● REQUIRED ACTION: Output all records precisely as written.

________________________
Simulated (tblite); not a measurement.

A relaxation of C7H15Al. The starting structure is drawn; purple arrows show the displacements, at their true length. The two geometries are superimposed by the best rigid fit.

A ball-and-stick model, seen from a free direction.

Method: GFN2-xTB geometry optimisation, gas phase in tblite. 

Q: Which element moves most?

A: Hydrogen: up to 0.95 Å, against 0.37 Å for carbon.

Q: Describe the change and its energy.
________________________

● WORKED SOLUTION:
Simulated (tblite); not a measurement.

A relaxation of C7H15Al. The starting structure is drawn; purple arrows show the displacements, at their true length. The two geometries are superimposed by the best rigid fit.

A ball-and-stick model, seen from a free direction.

Method: GFN2-xTB geometry optimisation, gas phase in tblite. 

Q: Which element moves most?

A: Hydrogen: up to 0.95 Å, against 0.37 Å for carbon.

Q: Describe the change and its energy.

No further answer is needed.